++++ AVAILABLE DATA ++++

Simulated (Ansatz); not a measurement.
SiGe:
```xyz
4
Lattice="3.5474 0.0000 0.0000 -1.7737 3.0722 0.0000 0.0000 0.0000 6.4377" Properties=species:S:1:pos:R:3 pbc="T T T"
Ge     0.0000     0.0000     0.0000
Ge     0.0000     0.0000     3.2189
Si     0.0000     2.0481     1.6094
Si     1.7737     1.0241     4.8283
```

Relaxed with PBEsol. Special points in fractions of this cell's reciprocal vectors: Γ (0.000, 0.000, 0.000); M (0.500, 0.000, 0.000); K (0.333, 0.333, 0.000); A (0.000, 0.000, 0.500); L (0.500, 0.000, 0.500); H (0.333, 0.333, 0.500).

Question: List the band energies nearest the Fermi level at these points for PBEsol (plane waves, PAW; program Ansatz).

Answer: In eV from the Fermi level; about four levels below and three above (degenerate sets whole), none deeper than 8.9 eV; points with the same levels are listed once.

++++

REQUIRED ACTION => Only the lines above from the one with "Relaxed with PBEsol." through the one with "Question: List the" should be duplicated, character for character.

WRITTEN REPLY =>
Relaxed with PBEsol. Special points in fractions of this cell's reciprocal vectors: Γ (0.000, 0.000, 0.000); M (0.500, 0.000, 0.000); K (0.333, 0.333, 0.000); A (0.000, 0.000, 0.500); L (0.500, 0.000, 0.500); H (0.333, 0.333, 0.500).

Question: List the band energies nearest the Fermi level at these points for PBEsol (plane waves, PAW; program Ansatz).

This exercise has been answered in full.